Requirement:
Exactness is required throughout. Return every record once more.

Information:
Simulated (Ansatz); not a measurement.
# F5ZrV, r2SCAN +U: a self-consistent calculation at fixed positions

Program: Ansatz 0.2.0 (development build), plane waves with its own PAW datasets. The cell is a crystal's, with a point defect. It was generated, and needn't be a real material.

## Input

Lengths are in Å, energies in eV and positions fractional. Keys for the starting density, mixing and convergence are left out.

Reply:
Simulated (Ansatz); not a measurement.
# F5ZrV, r2SCAN +U: a self-consistent calculation at fixed positions

Program: Ansatz 0.2.0 (development build), plane waves with its own PAW datasets. The cell is a crystal's, with a point defect. It was generated, and needn't be a real material.

## Input

Lengths are in Å, energies in eV and positions fractional. Keys for the starting density, mixing and convergence are left out.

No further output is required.